## WORK REQUEST:
From the first line to the last, copy the material exactly.

▼
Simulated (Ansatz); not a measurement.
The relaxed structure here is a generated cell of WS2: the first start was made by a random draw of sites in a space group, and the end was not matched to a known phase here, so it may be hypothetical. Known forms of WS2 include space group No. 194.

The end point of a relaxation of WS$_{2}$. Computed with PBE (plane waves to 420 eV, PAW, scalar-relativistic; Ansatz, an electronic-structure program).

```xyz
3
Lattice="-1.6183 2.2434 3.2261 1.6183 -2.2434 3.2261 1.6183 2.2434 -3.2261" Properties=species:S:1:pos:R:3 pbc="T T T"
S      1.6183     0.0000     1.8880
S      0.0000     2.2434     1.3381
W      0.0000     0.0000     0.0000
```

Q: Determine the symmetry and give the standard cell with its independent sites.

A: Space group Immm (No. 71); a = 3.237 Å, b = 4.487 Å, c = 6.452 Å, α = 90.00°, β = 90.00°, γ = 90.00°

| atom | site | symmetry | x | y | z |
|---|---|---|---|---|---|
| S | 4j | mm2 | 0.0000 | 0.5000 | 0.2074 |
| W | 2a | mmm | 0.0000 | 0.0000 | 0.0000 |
▲

## RESPONSE AREA:
Simulated (Ansatz); not a measurement.
The relaxed structure here is a generated cell of WS2: the first start was made by a random draw of sites in a space group, and the end was not matched to a known phase here, so it may be hypothetical. Known forms of WS2 include space group No. 194.

The end point of a relaxation of WS$_{2}$. Computed with PBE (plane waves to 420 eV, PAW, scalar-relativistic; Ansatz, an electronic-structure program).

```xyz
3
Lattice="-1.6183 2.2434 3.2261 1.6183 -2.2434 3.2261 1.6183 2.2434 -3.2261" Properties=species:S:1:pos:R:3 pbc="T T T"
S      1.6183     0.0000     1.8880
S      0.0000     2.2434     1.3381
W      0.0000     0.0000     0.0000
```

Q: Determine the symmetry and give the standard cell with its independent sites.

A: Space group Immm (No. 71); a = 3.237 Å, b = 4.487 Å, c = 6.452 Å, α = 90.00°, β = 90.00°, γ = 90.00°

| atom | site | symmetry | x | y | z |
|---|---|---|---|---|---|
| S | 4j | mm2 | 0.0000 | 0.5000 | 0.2074 |
| W | 2a | mmm | 0.0000 | 0.0000 | 0.0000 |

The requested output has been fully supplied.